● **Supplied entries**
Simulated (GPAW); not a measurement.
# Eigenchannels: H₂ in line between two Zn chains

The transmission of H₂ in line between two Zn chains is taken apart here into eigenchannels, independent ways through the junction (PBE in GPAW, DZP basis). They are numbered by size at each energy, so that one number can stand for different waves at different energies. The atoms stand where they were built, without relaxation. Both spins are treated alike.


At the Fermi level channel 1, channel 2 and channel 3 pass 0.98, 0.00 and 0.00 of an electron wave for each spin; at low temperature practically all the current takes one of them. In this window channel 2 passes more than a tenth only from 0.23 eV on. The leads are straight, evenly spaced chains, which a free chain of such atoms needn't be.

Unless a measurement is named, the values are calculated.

● **Requirement**
Of all the entries above, repeat only the lines from the line that has "# Eigenchannels: H₂" to the line that has "At the Fermi", both lines included, exactly.

● **Answer section**
# Eigenchannels: H₂ in line between two Zn chains

The transmission of H₂ in line between two Zn chains is taken apart here into eigenchannels, independent ways through the junction (PBE in GPAW, DZP basis). They are numbered by size at each energy, so that one number can stand for different waves at different energies. The atoms stand where they were built, without relaxation. Both spins are treated alike.


At the Fermi level channel 1, channel 2 and channel 3 pass 0.98, 0.00 and 0.00 of an electron wave for each spin; at low temperature practically all the current takes one of them. In this window channel 2 passes more than a tenth only from 0.23 eV on. The leads are straight, evenly spaced chains, which a free chain of such atoms needn't be.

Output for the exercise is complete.